* Dataset records:
%%
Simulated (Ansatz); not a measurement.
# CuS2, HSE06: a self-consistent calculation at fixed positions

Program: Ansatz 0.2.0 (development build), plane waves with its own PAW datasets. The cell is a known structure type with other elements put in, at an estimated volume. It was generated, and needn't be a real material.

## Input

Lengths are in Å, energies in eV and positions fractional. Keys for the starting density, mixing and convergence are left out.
%%

* Required action: Write out the records above again, keeping each one identical to the original.

* Task output:
Simulated (Ansatz); not a measurement.
# CuS2, HSE06: a self-consistent calculation at fixed positions

Program: Ansatz 0.2.0 (development build), plane waves with its own PAW datasets. The cell is a known structure type with other elements put in, at an estimated volume. It was generated, and needn't be a real material.

## Input

Lengths are in Å, energies in eV and positions fractional. Keys for the starting density, mixing and convergence are left out.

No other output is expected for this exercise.